::: Given data

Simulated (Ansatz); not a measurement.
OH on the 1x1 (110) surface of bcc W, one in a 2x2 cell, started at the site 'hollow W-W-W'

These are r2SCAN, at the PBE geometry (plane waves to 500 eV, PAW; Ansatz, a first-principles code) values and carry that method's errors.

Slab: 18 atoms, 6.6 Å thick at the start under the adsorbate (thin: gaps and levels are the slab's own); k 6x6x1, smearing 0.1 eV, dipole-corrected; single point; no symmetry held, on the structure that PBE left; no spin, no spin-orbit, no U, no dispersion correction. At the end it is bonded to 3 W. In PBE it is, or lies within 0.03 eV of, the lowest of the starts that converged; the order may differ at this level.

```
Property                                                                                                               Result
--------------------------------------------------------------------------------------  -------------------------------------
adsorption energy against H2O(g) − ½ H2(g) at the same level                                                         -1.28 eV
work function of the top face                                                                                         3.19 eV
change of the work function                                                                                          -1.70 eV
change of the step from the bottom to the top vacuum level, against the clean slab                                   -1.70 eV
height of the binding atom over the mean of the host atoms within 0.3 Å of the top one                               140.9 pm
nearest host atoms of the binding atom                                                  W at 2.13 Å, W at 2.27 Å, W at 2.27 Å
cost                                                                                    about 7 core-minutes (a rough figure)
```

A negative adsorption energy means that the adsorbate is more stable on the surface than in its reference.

::::::

Work task
Return the lines of the listing above exactly as they appear, starting with the first and stopping after the line that holds "These are r2SCAN, at".

Written reply
Simulated (Ansatz); not a measurement.
OH on the 1x1 (110) surface of bcc W, one in a 2x2 cell, started at the site 'hollow W-W-W'

These are r2SCAN, at the PBE geometry (plane waves to 500 eV, PAW; Ansatz, a first-principles code) values and carry that method's errors.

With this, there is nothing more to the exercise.